[Start of section]

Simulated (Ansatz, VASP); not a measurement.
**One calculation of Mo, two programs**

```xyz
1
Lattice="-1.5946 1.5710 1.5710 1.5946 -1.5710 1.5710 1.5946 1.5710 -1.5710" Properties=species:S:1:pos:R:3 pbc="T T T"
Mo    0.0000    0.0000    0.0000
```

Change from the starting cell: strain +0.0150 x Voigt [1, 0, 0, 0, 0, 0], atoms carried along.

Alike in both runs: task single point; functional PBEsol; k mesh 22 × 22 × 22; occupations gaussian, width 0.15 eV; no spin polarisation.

[End of section]

▶ [WORK ITEM]
Without omission, return all of the records exactly as given.

▶ [ANSWER AREA]
Simulated (Ansatz, VASP); not a measurement.
**One calculation of Mo, two programs**

```xyz
1
Lattice="-1.5946 1.5710 1.5710 1.5946 -1.5710 1.5710 1.5946 1.5710 -1.5710" Properties=species:S:1:pos:R:3 pbc="T T T"
Mo    0.0000    0.0000    0.0000
```

Change from the starting cell: strain +0.0150 x Voigt [1, 0, 0, 0, 0, 0], atoms carried along.

Alike in both runs: task single point; functional PBEsol; k mesh 22 × 22 × 22; occupations gaussian, width 0.15 eV; no spin polarisation.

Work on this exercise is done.